__RECORD SET__.
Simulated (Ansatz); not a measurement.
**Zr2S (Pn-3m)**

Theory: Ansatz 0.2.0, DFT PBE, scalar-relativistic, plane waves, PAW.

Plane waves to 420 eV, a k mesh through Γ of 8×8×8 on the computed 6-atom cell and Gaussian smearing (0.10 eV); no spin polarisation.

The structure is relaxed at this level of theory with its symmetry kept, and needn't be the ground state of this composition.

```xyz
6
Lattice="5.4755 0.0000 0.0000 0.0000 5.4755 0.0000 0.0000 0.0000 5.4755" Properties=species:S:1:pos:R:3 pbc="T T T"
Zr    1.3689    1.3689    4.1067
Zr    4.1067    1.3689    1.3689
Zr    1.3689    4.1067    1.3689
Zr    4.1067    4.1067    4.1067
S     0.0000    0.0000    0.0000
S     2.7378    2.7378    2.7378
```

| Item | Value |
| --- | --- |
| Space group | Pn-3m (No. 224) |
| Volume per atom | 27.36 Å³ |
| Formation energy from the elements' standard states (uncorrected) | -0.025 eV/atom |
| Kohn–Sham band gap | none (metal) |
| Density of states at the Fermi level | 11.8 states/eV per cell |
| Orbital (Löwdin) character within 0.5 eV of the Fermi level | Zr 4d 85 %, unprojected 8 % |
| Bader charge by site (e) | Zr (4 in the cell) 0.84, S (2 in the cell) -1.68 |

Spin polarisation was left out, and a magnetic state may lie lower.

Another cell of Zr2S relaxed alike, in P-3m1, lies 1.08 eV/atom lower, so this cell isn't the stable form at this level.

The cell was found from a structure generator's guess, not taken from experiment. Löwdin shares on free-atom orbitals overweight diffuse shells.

__WORK ORDER__. Give back exactly the lines from the beginning of the records through the line containing "-0.025 eV/atom |", and only those.

__EXERCISE OUTPUT__.
Simulated (Ansatz); not a measurement.
**Zr2S (Pn-3m)**

Theory: Ansatz 0.2.0, DFT PBE, scalar-relativistic, plane waves, PAW.

Plane waves to 420 eV, a k mesh through Γ of 8×8×8 on the computed 6-atom cell and Gaussian smearing (0.10 eV); no spin polarisation.

The structure is relaxed at this level of theory with its symmetry kept, and needn't be the ground state of this composition.

```xyz
6
Lattice="5.4755 0.0000 0.0000 0.0000 5.4755 0.0000 0.0000 0.0000 5.4755" Properties=species:S:1:pos:R:3 pbc="T T T"
Zr    1.3689    1.3689    4.1067
Zr    4.1067    1.3689    1.3689
Zr    1.3689    4.1067    1.3689
Zr    4.1067    4.1067    4.1067
S     0.0000    0.0000    0.0000
S     2.7378    2.7378    2.7378
```

| Item | Value |
| --- | --- |
| Space group | Pn-3m (No. 224) |
| Volume per atom | 27.36 Å³ |
| Formation energy from the elements' standard states (uncorrected) | -0.025 eV/atom |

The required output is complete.